Work instruction: Reproduce exactly, from the data that follows, the line with "A transition-state structure;", the line with "Q: Describe what can be read from this map.", and every line that lies between them.

# # #

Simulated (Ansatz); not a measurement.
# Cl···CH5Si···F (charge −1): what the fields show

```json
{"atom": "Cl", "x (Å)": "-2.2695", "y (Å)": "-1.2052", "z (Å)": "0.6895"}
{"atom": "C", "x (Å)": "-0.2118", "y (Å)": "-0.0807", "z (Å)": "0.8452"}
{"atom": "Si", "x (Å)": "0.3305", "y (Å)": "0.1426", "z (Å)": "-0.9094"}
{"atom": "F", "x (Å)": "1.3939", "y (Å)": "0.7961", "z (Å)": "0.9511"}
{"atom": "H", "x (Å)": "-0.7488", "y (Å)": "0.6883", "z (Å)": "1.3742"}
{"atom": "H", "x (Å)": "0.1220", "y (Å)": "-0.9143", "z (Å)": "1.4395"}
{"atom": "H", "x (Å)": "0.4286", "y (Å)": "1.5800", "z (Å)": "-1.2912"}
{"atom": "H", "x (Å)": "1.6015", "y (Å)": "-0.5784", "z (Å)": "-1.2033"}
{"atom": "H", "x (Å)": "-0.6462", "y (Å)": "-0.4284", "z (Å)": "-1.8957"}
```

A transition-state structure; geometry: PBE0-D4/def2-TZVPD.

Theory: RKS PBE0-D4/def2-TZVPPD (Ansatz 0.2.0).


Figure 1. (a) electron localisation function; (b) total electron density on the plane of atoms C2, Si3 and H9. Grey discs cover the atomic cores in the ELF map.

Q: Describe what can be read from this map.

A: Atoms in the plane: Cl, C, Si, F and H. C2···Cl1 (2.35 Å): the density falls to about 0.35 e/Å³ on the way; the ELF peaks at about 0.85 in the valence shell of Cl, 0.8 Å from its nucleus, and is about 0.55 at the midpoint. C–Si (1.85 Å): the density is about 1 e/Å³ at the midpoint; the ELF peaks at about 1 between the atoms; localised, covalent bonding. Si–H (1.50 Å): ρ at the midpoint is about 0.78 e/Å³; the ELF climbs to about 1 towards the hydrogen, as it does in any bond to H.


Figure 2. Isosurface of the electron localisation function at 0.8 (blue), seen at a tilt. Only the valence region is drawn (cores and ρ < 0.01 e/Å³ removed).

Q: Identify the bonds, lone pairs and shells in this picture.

# # #

Your solution:
A transition-state structure; geometry: PBE0-D4/def2-TZVPD.

Theory: RKS PBE0-D4/def2-TZVPPD (Ansatz 0.2.0).


Figure 1. (a) electron localisation function; (b) total electron density on the plane of atoms C2, Si3 and H9. Grey discs cover the atomic cores in the ELF map.

Q: Describe what can be read from this map.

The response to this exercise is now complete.